(ASSIGNMENT)
Going from the top of the data below, give again each line through the one containing "Cu₆Sn₅ with one", both ends kept.

>>>>

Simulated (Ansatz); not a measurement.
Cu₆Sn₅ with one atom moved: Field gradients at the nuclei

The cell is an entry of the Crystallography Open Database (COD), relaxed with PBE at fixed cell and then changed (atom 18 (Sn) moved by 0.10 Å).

<<<<

(EXERCISE ANSWER)
Simulated (Ansatz); not a measurement.
Cu₆Sn₅ with one atom moved: Field gradients at the nuclei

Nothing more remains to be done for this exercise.